** Records shown follows **
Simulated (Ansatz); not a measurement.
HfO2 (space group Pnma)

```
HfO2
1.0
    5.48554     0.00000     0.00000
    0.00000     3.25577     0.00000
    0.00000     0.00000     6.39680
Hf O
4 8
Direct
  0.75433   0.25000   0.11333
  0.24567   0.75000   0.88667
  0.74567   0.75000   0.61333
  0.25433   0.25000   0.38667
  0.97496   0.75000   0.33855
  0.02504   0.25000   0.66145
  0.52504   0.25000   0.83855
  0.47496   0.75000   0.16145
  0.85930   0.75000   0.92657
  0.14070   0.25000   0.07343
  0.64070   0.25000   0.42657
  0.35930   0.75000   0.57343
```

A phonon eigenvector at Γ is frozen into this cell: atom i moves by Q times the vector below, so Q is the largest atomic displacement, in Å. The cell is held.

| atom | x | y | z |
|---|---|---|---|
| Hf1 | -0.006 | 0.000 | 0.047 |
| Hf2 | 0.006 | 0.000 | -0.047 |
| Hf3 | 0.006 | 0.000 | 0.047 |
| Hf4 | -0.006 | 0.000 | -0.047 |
** End of Records shown **

▸ **Required action**
Every single entry above has to be copied exactly.

▸ **Answer section**
Simulated (Ansatz); not a measurement.
HfO2 (space group Pnma)

```
HfO2
1.0
    5.48554     0.00000     0.00000
    0.00000     3.25577     0.00000
    0.00000     0.00000     6.39680
Hf O
4 8
Direct
  0.75433   0.25000   0.11333
  0.24567   0.75000   0.88667
  0.74567   0.75000   0.61333
  0.25433   0.25000   0.38667
  0.97496   0.75000   0.33855
  0.02504   0.25000   0.66145
  0.52504   0.25000   0.83855
  0.47496   0.75000   0.16145
  0.85930   0.75000   0.92657
  0.14070   0.25000   0.07343
  0.64070   0.25000   0.42657
  0.35930   0.75000   0.57343
```

A phonon eigenvector at Γ is frozen into this cell: atom i moves by Q times the vector below, so Q is the largest atomic displacement, in Å. The cell is held.

| atom | x | y | z |
|---|---|---|---|
| Hf1 | -0.006 | 0.000 | 0.047 |
| Hf2 | 0.006 | 0.000 | -0.047 |
| Hf3 | 0.006 | 0.000 | 0.047 |
| Hf4 | -0.006 | 0.000 | -0.047 |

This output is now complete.